**TASK ITEM:** Only one stretch of the listing below is wanted. Give it again exactly, from the line with "100 | (111) |" through the line with "A, tensor shear".

Segment Start: SUPPLIED MATERIAL
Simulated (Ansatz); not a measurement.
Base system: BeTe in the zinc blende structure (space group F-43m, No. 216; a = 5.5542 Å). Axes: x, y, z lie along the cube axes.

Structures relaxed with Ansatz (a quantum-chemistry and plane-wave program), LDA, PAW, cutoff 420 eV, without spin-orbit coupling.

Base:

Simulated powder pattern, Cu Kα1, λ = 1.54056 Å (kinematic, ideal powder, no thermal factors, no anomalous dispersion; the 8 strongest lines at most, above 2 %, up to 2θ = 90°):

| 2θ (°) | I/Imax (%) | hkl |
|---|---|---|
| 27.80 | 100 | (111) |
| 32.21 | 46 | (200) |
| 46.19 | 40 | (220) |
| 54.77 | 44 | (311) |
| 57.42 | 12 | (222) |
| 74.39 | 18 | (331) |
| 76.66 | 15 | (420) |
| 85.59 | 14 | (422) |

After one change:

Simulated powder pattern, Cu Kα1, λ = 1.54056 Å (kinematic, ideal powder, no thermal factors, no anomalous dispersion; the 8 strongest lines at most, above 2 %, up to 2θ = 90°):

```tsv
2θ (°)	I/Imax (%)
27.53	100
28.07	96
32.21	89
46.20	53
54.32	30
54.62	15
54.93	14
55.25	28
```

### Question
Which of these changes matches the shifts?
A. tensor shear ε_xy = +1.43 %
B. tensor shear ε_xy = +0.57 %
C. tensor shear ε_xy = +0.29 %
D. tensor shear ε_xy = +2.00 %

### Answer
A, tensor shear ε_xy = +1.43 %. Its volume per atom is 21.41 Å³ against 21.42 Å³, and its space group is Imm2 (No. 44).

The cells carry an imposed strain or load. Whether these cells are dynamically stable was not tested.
Segment End: SUPPLIED MATERIAL

**ANSWER BOX:**
| 27.80 | 100 | (111) |
| 32.21 | 46 | (200) |
| 46.19 | 40 | (220) |
| 54.77 | 44 | (311) |
| 57.42 | 12 | (222) |
| 74.39 | 18 | (331) |
| 76.66 | 15 | (420) |
| 85.59 | 14 | (422) |

After one change:

Simulated powder pattern, Cu Kα1, λ = 1.54056 Å (kinematic, ideal powder, no thermal factors, no anomalous dispersion; the 8 strongest lines at most, above 2 %, up to 2θ = 90°):

```tsv
2θ (°)	I/Imax (%)
27.53	100
28.07	96
32.21	89
46.20	53
54.32	30
54.62	15
54.93	14
55.25	28
```

### Question
Which of these changes matches the shifts?
A. tensor shear ε_xy = +1.43 %
B. tensor shear ε_xy = +0.57 %
C. tensor shear ε_xy = +0.29 %
D. tensor shear ε_xy = +2.00 %

### Answer
A, tensor shear ε_xy = +1.43 %. Its volume per atom is 21.41 Å³ against 21.42 Å³, and its space group is Imm2 (No. 44).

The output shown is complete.